• Assignment
Output the listing below, keeping each line exactly as it stands.

• Provided data
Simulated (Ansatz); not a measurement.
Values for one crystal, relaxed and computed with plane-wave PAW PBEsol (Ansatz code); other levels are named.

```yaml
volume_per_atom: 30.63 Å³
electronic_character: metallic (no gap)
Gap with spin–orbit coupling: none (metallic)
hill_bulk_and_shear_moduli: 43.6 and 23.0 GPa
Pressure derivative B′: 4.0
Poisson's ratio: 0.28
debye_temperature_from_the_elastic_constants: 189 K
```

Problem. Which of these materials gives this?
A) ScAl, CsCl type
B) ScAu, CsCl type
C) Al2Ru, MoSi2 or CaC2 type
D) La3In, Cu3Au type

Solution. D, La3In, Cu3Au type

• Response
Simulated (Ansatz); not a measurement.
Values for one crystal, relaxed and computed with plane-wave PAW PBEsol (Ansatz code); other levels are named.

```yaml
volume_per_atom: 30.63 Å³
electronic_character: metallic (no gap)
Gap with spin–orbit coupling: none (metallic)
hill_bulk_and_shear_moduli: 43.6 and 23.0 GPa
Pressure derivative B′: 4.0
Poisson's ratio: 0.28
debye_temperature_from_the_elastic_constants: 189 K
```

Problem. Which of these materials gives this?
A) ScAl, CsCl type
B) ScAu, CsCl type
C) Al2Ru, MoSi2 or CaC2 type
D) La3In, Cu3Au type

Solution. D, La3In, Cu3Au type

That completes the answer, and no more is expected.